◆ **ASSIGNED TASK**: A faithful, word-for-word transcription of all the data is what is needed.

── ENTRIES PROVIDED
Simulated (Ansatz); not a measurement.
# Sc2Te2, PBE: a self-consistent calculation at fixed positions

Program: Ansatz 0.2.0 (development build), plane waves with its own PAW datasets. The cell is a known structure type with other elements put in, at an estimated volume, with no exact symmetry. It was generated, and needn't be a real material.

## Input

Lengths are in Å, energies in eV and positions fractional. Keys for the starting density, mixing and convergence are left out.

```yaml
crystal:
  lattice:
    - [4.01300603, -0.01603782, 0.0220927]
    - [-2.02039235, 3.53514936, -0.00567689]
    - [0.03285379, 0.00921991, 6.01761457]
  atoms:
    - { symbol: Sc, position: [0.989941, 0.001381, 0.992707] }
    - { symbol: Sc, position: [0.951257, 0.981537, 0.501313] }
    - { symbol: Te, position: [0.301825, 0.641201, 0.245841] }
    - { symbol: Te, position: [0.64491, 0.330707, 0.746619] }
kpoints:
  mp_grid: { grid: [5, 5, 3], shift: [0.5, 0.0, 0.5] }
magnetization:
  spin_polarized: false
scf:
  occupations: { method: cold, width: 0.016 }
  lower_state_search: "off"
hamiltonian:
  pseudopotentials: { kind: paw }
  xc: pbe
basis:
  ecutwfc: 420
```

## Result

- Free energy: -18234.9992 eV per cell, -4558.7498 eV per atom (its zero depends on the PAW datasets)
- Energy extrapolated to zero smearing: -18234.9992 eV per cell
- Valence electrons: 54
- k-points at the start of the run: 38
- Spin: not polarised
────

◆ **RESPONSE**:
Simulated (Ansatz); not a measurement.
# Sc2Te2, PBE: a self-consistent calculation at fixed positions

Program: Ansatz 0.2.0 (development build), plane waves with its own PAW datasets. The cell is a known structure type with other elements put in, at an estimated volume, with no exact symmetry. It was generated, and needn't be a real material.

## Input

Lengths are in Å, energies in eV and positions fractional. Keys for the starting density, mixing and convergence are left out.

```yaml
crystal:
  lattice:
    - [4.01300603, -0.01603782, 0.0220927]
    - [-2.02039235, 3.53514936, -0.00567689]
    - [0.03285379, 0.00921991, 6.01761457]
  atoms:
    - { symbol: Sc, position: [0.989941, 0.001381, 0.992707] }
    - { symbol: Sc, position: [0.951257, 0.981537, 0.501313] }
    - { symbol: Te, position: [0.301825, 0.641201, 0.245841] }
    - { symbol: Te, position: [0.64491, 0.330707, 0.746619] }
kpoints:
  mp_grid: { grid: [5, 5, 3], shift: [0.5, 0.0, 0.5] }
magnetization:
  spin_polarized: false
scf:
  occupations: { method: cold, width: 0.016 }
  lower_state_search: "off"
hamiltonian:
  pseudopotentials: { kind: paw }
  xc: pbe
basis:
  ecutwfc: 420
```

## Result

- Free energy: -18234.9992 eV per cell, -4558.7498 eV per atom (its zero depends on the PAW datasets)
- Energy extrapolated to zero smearing: -18234.9992 eV per cell
- Valence electrons: 54
- k-points at the start of the run: 38
- Spin: not polarised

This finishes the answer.